> Work task:
Repeat exactly, please, the lines that begin at the start of the listing and end at the line holding "Fm-3m (No. 225).".

*****

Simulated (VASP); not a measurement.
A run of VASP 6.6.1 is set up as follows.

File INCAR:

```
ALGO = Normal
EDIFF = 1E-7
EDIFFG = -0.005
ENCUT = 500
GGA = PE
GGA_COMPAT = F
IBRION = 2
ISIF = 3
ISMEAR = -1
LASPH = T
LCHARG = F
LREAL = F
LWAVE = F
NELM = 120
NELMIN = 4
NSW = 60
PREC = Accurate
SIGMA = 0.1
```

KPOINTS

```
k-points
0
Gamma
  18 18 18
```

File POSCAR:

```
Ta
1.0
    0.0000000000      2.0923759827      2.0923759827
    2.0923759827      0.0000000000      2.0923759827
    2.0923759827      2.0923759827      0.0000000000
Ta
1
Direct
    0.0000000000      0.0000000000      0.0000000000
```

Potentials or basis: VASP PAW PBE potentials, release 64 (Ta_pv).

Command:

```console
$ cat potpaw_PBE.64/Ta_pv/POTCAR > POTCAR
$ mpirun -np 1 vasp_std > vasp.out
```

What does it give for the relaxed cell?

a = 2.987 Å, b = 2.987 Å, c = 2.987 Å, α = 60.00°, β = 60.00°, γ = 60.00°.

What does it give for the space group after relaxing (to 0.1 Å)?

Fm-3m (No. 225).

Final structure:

*****

> Expected answer:
Simulated (VASP); not a measurement.
A run of VASP 6.6.1 is set up as follows.

File INCAR:

```
ALGO = Normal
EDIFF = 1E-7
EDIFFG = -0.005
ENCUT = 500
GGA = PE
GGA_COMPAT = F
IBRION = 2
ISIF = 3
ISMEAR = -1
LASPH = T
LCHARG = F
LREAL = F
LWAVE = F
NELM = 120
NELMIN = 4
NSW = 60
PREC = Accurate
SIGMA = 0.1
```

KPOINTS

```
k-points
0
Gamma
  18 18 18
```

File POSCAR:

```
Ta
1.0
    0.0000000000      2.0923759827      2.0923759827
    2.0923759827      0.0000000000      2.0923759827
    2.0923759827      2.0923759827      0.0000000000
Ta
1
Direct
    0.0000000000      0.0000000000      0.0000000000
```

Potentials or basis: VASP PAW PBE potentials, release 64 (Ta_pv).

Command:

```console
$ cat potpaw_PBE.64/Ta_pv/POTCAR > POTCAR
$ mpirun -np 1 vasp_std > vasp.out
```

What does it give for the relaxed cell?

a = 2.987 Å, b = 2.987 Å, c = 2.987 Å, α = 60.00°, β = 60.00°, γ = 60.00°.

What does it give for the space group after relaxing (to 0.1 Å)?

Fm-3m (No. 225).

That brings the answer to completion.